▸ SUPPLIED ENTRIES:
- - - - - - -

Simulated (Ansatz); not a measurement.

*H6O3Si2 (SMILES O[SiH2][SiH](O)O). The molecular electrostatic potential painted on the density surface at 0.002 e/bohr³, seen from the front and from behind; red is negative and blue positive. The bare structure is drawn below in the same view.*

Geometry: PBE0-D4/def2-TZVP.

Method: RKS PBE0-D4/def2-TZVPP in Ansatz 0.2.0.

- - - - - - -

▸ WORK REQUEST:
Exactly as they stand above, write out the entries.

▸ EXERCISE SOLUTION:
Simulated (Ansatz); not a measurement.

*H6O3Si2 (SMILES O[SiH2][SiH](O)O). The molecular electrostatic potential painted on the density surface at 0.002 e/bohr³, seen from the front and from behind; red is negative and blue positive. The bare structure is drawn below in the same view.*

Geometry: PBE0-D4/def2-TZVP.

Method: RKS PBE0-D4/def2-TZVPP in Ansatz 0.2.0.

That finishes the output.